■ Exercise:
Down to the last line, repeat the records exactly.

■ Dataset:
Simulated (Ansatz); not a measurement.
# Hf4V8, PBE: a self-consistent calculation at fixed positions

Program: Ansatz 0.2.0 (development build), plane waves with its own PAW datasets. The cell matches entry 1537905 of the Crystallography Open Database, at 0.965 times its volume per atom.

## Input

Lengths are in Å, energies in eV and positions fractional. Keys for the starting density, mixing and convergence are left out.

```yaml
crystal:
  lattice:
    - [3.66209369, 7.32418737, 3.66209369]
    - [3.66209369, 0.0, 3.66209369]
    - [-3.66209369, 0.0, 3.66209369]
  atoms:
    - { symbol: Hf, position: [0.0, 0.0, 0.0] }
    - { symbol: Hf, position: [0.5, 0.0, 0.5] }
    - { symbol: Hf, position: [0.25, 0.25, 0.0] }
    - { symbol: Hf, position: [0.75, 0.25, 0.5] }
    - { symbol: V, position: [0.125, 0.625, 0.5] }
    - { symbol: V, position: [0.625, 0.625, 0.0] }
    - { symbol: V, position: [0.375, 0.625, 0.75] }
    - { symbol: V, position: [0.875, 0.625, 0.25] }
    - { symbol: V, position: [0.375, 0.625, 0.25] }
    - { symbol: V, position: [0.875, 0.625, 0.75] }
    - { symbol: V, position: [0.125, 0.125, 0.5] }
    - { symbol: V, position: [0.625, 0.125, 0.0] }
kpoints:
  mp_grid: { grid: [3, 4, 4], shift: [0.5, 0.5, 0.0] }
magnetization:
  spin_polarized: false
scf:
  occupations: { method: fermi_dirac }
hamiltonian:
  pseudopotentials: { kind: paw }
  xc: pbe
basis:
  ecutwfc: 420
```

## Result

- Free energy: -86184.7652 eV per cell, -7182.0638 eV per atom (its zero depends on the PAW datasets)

■ Worked solution:
Simulated (Ansatz); not a measurement.
# Hf4V8, PBE: a self-consistent calculation at fixed positions

Program: Ansatz 0.2.0 (development build), plane waves with its own PAW datasets. The cell matches entry 1537905 of the Crystallography Open Database, at 0.965 times its volume per atom.

## Input

Lengths are in Å, energies in eV and positions fractional. Keys for the starting density, mixing and convergence are left out.

```yaml
crystal:
  lattice:
    - [3.66209369, 7.32418737, 3.66209369]
    - [3.66209369, 0.0, 3.66209369]
    - [-3.66209369, 0.0, 3.66209369]
  atoms:
    - { symbol: Hf, position: [0.0, 0.0, 0.0] }
    - { symbol: Hf, position: [0.5, 0.0, 0.5] }
    - { symbol: Hf, position: [0.25, 0.25, 0.0] }
    - { symbol: Hf, position: [0.75, 0.25, 0.5] }
    - { symbol: V, position: [0.125, 0.625, 0.5] }
    - { symbol: V, position: [0.625, 0.625, 0.0] }
    - { symbol: V, position: [0.375, 0.625, 0.75] }
    - { symbol: V, position: [0.875, 0.625, 0.25] }
    - { symbol: V, position: [0.375, 0.625, 0.25] }
    - { symbol: V, position: [0.875, 0.625, 0.75] }
    - { symbol: V, position: [0.125, 0.125, 0.5] }
    - { symbol: V, position: [0.625, 0.125, 0.0] }
kpoints:
  mp_grid: { grid: [3, 4, 4], shift: [0.5, 0.5, 0.0] }
magnetization:
  spin_polarized: false
scf:
  occupations: { method: fermi_dirac }
hamiltonian:
  pseudopotentials: { kind: paw }
  xc: pbe
basis:
  ecutwfc: 420
```

## Result

- Free energy: -86184.7652 eV per cell, -7182.0638 eV per atom (its zero depends on the PAW datasets)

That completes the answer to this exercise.